● ● ●
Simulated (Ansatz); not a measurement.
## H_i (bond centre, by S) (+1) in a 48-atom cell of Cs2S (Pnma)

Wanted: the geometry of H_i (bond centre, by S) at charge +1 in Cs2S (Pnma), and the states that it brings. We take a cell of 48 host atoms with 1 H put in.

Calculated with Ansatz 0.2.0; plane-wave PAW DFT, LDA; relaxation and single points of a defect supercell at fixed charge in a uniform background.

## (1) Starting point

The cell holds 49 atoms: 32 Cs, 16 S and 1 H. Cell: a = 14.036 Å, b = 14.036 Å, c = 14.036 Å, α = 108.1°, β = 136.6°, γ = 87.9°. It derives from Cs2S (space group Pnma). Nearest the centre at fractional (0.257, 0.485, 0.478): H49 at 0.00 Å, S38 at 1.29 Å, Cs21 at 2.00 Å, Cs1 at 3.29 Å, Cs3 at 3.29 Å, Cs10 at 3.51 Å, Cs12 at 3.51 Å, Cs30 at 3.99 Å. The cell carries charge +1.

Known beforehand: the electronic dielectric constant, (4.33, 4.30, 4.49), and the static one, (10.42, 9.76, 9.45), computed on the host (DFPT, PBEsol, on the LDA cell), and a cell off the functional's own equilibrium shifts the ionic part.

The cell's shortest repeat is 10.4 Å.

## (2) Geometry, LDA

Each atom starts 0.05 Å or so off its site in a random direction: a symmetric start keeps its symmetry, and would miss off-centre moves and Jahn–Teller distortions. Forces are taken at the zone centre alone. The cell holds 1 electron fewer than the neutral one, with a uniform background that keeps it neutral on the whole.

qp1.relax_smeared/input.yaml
● ● ●

- Brief
What you give back must be the stretch above, starting at the line with "## (1) Starting point" and ending at the line with "## (2) Geometry, LDA", copied exactly.

- Written response
## (1) Starting point

The cell holds 49 atoms: 32 Cs, 16 S and 1 H. Cell: a = 14.036 Å, b = 14.036 Å, c = 14.036 Å, α = 108.1°, β = 136.6°, γ = 87.9°. It derives from Cs2S (space group Pnma). Nearest the centre at fractional (0.257, 0.485, 0.478): H49 at 0.00 Å, S38 at 1.29 Å, Cs21 at 2.00 Å, Cs1 at 3.29 Å, Cs3 at 3.29 Å, Cs10 at 3.51 Å, Cs12 at 3.51 Å, Cs30 at 3.99 Å. The cell carries charge +1.

Known beforehand: the electronic dielectric constant, (4.33, 4.30, 4.49), and the static one, (10.42, 9.76, 9.45), computed on the host (DFPT, PBEsol, on the LDA cell), and a cell off the functional's own equilibrium shifts the ionic part.

The cell's shortest repeat is 10.4 Å.

## (2) Geometry, LDA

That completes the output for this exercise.